>>>>>

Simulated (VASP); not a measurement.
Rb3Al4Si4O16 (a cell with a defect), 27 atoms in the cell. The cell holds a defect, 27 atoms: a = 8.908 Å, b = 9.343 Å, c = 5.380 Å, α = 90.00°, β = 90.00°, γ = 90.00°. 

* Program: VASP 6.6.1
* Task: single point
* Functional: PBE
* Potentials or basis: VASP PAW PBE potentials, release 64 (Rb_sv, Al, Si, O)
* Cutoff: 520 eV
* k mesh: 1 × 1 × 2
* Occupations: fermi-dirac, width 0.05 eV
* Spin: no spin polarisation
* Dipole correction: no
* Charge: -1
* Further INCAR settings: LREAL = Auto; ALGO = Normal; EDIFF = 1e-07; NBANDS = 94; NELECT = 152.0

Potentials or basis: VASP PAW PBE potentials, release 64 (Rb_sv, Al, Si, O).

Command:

<<<<<

» **Work instruction**:
Please copy out each entry exactly as it appears above.

» **Your solution**:
Simulated (VASP); not a measurement.
Rb3Al4Si4O16 (a cell with a defect), 27 atoms in the cell. The cell holds a defect, 27 atoms: a = 8.908 Å, b = 9.343 Å, c = 5.380 Å, α = 90.00°, β = 90.00°, γ = 90.00°. 

* Program: VASP 6.6.1
* Task: single point
* Functional: PBE
* Potentials or basis: VASP PAW PBE potentials, release 64 (Rb_sv, Al, Si, O)
* Cutoff: 520 eV
* k mesh: 1 × 1 × 2
* Occupations: fermi-dirac, width 0.05 eV
* Spin: no spin polarisation
* Dipole correction: no
* Charge: -1
* Further INCAR settings: LREAL = Auto; ALGO = Normal; EDIFF = 1e-07; NBANDS = 94; NELECT = 152.0

Potentials or basis: VASP PAW PBE potentials, release 64 (Rb_sv, Al, Si, O).

Command:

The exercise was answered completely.